- REQUIRED ACTION -
Output the listing exactly, leaving nothing out.

- RECORDS SHOWN -
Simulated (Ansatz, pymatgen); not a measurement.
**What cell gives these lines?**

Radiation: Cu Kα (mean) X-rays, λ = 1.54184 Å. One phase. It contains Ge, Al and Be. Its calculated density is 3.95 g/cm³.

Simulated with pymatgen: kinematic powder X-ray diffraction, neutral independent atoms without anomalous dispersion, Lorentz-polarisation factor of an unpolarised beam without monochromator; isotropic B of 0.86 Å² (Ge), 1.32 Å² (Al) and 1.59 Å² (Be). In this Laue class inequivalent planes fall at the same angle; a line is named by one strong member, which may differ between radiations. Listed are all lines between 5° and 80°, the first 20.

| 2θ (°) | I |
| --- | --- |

- RESPONSE BOX -
Simulated (Ansatz, pymatgen); not a measurement.
**What cell gives these lines?**

Radiation: Cu Kα (mean) X-rays, λ = 1.54184 Å. One phase. It contains Ge, Al and Be. Its calculated density is 3.95 g/cm³.

Simulated with pymatgen: kinematic powder X-ray diffraction, neutral independent atoms without anomalous dispersion, Lorentz-polarisation factor of an unpolarised beam without monochromator; isotropic B of 0.86 Å² (Ge), 1.32 Å² (Al) and 1.59 Å² (Be). In this Laue class inequivalent planes fall at the same angle; a line is named by one strong member, which may differ between radiations. Listed are all lines between 5° and 80°, the first 20.

| 2θ (°) | I |
| --- | --- |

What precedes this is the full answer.